**WORK INSTRUCTION:** A verbatim reproduction of the lines below, from the line containing "Problem. Estimate VASP's values." through the line containing "Solution. rms of", both ends included, is the whole required output.

**MATERIAL PROVIDED:**
# # # # #

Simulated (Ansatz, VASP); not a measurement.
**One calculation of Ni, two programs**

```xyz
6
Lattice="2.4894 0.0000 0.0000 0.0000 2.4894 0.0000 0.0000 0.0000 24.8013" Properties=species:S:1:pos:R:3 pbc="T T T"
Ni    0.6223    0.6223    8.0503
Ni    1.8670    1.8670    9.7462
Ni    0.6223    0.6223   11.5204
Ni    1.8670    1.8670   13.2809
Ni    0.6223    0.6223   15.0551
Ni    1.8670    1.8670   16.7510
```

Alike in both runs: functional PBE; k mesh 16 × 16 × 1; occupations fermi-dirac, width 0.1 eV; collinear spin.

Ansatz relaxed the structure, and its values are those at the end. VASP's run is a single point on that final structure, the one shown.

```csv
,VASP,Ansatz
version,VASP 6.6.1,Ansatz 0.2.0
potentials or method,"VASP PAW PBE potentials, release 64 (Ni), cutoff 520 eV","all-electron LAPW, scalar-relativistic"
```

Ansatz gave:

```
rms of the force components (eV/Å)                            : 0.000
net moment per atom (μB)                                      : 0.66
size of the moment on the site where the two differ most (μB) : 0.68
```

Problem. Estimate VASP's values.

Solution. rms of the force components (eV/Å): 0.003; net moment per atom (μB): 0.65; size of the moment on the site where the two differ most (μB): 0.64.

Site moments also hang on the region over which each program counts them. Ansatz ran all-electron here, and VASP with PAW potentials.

# # # # #

**YOUR RESPONSE:**
Problem. Estimate VASP's values.

Solution. rms of the force components (eV/Å): 0.003; net moment per atom (μB): 0.65; size of the moment on the site where the two differ most (μB): 0.64.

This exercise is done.